Task item
Repeat each record below exactly as given.

Top of Record excerpts
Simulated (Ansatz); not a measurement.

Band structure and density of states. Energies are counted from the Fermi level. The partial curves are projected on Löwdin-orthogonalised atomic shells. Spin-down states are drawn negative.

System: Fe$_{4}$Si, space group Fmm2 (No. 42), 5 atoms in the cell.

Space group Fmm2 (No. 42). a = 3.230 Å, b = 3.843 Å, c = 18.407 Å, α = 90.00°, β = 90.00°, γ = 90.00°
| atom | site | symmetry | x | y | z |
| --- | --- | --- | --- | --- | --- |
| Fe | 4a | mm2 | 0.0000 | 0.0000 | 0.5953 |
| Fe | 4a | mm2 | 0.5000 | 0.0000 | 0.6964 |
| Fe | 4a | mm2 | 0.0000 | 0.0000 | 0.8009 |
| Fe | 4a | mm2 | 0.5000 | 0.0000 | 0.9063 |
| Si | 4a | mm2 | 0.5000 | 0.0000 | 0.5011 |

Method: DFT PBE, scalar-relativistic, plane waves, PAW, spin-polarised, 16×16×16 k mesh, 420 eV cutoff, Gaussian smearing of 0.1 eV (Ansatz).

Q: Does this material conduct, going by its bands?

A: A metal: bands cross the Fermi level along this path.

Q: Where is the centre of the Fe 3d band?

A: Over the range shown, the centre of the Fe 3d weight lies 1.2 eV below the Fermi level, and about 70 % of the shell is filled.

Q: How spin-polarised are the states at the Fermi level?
Bottom of Record excerpts

Response area
Simulated (Ansatz); not a measurement.

Band structure and density of states. Energies are counted from the Fermi level. The partial curves are projected on Löwdin-orthogonalised atomic shells. Spin-down states are drawn negative.

System: Fe$_{4}$Si, space group Fmm2 (No. 42), 5 atoms in the cell.

Space group Fmm2 (No. 42). a = 3.230 Å, b = 3.843 Å, c = 18.407 Å, α = 90.00°, β = 90.00°, γ = 90.00°
| atom | site | symmetry | x | y | z |
| --- | --- | --- | --- | --- | --- |
| Fe | 4a | mm2 | 0.0000 | 0.0000 | 0.5953 |
| Fe | 4a | mm2 | 0.5000 | 0.0000 | 0.6964 |
| Fe | 4a | mm2 | 0.0000 | 0.0000 | 0.8009 |
| Fe | 4a | mm2 | 0.5000 | 0.0000 | 0.9063 |
| Si | 4a | mm2 | 0.5000 | 0.0000 | 0.5011 |

Method: DFT PBE, scalar-relativistic, plane waves, PAW, spin-polarised, 16×16×16 k mesh, 420 eV cutoff, Gaussian smearing of 0.1 eV (Ansatz).

Q: Does this material conduct, going by its bands?

A: A metal: bands cross the Fermi level along this path.

Q: Where is the centre of the Fe 3d band?

A: Over the range shown, the centre of the Fe 3d weight lies 1.2 eV below the Fermi level, and about 70 % of the shell is filled.

Q: How spin-polarised are the states at the Fermi level?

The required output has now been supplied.